_ACTION ITEM_: Up to and including the line with "Question: Suggest a", restate the records below word for word, beginning with their first line.

::: DATASET

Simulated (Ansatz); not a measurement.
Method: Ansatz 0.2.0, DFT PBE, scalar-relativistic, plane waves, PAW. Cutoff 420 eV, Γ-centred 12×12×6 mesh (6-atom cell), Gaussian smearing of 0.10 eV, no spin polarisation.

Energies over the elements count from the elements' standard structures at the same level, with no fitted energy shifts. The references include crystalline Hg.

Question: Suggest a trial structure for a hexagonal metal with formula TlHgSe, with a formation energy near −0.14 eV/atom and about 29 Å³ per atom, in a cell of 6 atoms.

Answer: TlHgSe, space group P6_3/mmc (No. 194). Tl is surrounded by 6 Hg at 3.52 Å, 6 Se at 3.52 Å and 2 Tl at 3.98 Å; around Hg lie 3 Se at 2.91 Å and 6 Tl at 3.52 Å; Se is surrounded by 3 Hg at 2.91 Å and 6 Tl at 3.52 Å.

::::::

_EXERCISE OUTPUT_:
Simulated (Ansatz); not a measurement.
Method: Ansatz 0.2.0, DFT PBE, scalar-relativistic, plane waves, PAW. Cutoff 420 eV, Γ-centred 12×12×6 mesh (6-atom cell), Gaussian smearing of 0.10 eV, no spin polarisation.

Energies over the elements count from the elements' standard structures at the same level, with no fitted energy shifts. The references include crystalline Hg.

Question: Suggest a trial structure for a hexagonal metal with formula TlHgSe, with a formation energy near −0.14 eV/atom and about 29 Å³ per atom, in a cell of 6 atoms.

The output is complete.